Records supplied:
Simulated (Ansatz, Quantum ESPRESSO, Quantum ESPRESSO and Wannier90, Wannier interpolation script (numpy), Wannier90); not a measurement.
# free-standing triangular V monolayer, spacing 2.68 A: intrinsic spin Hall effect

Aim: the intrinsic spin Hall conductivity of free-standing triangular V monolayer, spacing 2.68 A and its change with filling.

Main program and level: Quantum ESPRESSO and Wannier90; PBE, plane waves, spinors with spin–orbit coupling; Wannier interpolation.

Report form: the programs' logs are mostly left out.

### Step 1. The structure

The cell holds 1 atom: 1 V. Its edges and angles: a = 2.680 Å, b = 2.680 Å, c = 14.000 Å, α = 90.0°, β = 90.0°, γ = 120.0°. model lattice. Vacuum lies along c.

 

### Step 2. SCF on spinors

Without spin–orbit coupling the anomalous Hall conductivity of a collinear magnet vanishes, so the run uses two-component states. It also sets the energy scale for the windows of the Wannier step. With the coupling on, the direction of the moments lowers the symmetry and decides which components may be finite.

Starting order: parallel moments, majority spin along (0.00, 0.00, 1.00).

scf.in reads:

Work request: Using the data above, output each line exactly.

Expected answer:
Simulated (Ansatz, Quantum ESPRESSO, Quantum ESPRESSO and Wannier90, Wannier interpolation script (numpy), Wannier90); not a measurement.
# free-standing triangular V monolayer, spacing 2.68 A: intrinsic spin Hall effect

Aim: the intrinsic spin Hall conductivity of free-standing triangular V monolayer, spacing 2.68 A and its change with filling.

Main program and level: Quantum ESPRESSO and Wannier90; PBE, plane waves, spinors with spin–orbit coupling; Wannier interpolation.

Report form: the programs' logs are mostly left out.

### Step 1. The structure

The cell holds 1 atom: 1 V. Its edges and angles: a = 2.680 Å, b = 2.680 Å, c = 14.000 Å, α = 90.0°, β = 90.0°, γ = 120.0°. model lattice. Vacuum lies along c.

 

### Step 2. SCF on spinors

Without spin–orbit coupling the anomalous Hall conductivity of a collinear magnet vanishes, so the run uses two-component states. It also sets the energy scale for the windows of the Wannier step. With the coupling on, the direction of the moments lowers the symmetry and decides which components may be finite.

Starting order: parallel moments, majority spin along (0.00, 0.00, 1.00).

scf.in reads:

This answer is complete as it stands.